__Requirement__. Output the complete listing. Match it exactly.

__Available data__.
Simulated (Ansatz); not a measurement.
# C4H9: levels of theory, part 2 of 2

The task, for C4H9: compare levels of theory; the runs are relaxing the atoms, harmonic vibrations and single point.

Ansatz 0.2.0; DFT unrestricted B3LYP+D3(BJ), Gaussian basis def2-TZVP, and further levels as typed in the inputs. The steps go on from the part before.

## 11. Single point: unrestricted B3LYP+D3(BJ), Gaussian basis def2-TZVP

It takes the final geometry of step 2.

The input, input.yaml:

__Answer box__.
Simulated (Ansatz); not a measurement.
# C4H9: levels of theory, part 2 of 2

The task, for C4H9: compare levels of theory; the runs are relaxing the atoms, harmonic vibrations and single point.

Ansatz 0.2.0; DFT unrestricted B3LYP+D3(BJ), Gaussian basis def2-TZVP, and further levels as typed in the inputs. The steps go on from the part before.

## 11. Single point: unrestricted B3LYP+D3(BJ), Gaussian basis def2-TZVP

It takes the final geometry of step 2.

The input, input.yaml:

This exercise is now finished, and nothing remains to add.